**Work order:**
All of the data is to be repeated verbatim.

**Exercise data:**
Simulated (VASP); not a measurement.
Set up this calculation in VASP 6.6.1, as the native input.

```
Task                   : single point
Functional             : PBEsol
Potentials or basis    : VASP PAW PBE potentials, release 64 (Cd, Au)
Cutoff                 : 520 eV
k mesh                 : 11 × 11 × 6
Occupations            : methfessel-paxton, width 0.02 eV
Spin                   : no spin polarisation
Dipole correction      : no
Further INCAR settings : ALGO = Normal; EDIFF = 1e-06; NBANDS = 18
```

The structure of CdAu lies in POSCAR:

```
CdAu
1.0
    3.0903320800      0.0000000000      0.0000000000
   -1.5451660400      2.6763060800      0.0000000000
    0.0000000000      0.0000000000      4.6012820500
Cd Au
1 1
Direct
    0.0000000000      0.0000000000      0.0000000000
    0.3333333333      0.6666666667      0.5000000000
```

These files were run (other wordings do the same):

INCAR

**Written answer:**
Simulated (VASP); not a measurement.
Set up this calculation in VASP 6.6.1, as the native input.

```
Task                   : single point
Functional             : PBEsol
Potentials or basis    : VASP PAW PBE potentials, release 64 (Cd, Au)
Cutoff                 : 520 eV
k mesh                 : 11 × 11 × 6
Occupations            : methfessel-paxton, width 0.02 eV
Spin                   : no spin polarisation
Dipole correction      : no
Further INCAR settings : ALGO = Normal; EDIFF = 1e-06; NBANDS = 18
```

The structure of CdAu lies in POSCAR:

```
CdAu
1.0
    3.0903320800      0.0000000000      0.0000000000
   -1.5451660400      2.6763060800      0.0000000000
    0.0000000000      0.0000000000      4.6012820500
Cd Au
1 1
Direct
    0.0000000000      0.0000000000      0.0000000000
    0.3333333333      0.6666666667      0.5000000000
```

These files were run (other wordings do the same):

INCAR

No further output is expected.